### Exercise
Output the listing exactly, leaving nothing out.

Given records Block Start
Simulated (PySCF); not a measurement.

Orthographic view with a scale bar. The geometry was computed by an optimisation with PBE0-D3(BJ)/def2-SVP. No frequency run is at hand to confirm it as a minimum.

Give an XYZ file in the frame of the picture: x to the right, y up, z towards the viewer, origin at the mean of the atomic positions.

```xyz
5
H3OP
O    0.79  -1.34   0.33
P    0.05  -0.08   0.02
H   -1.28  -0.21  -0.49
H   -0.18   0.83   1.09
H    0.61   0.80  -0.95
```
Given records Block End

### Answer area
Simulated (PySCF); not a measurement.

Orthographic view with a scale bar. The geometry was computed by an optimisation with PBE0-D3(BJ)/def2-SVP. No frequency run is at hand to confirm it as a minimum.

Give an XYZ file in the frame of the picture: x to the right, y up, z towards the viewer, origin at the mean of the atomic positions.

```xyz
5
H3OP
O    0.79  -1.34   0.33
P    0.05  -0.08   0.02
H   -1.28  -0.21  -0.49
H   -0.18   0.83   1.09
H    0.61   0.80  -0.95
```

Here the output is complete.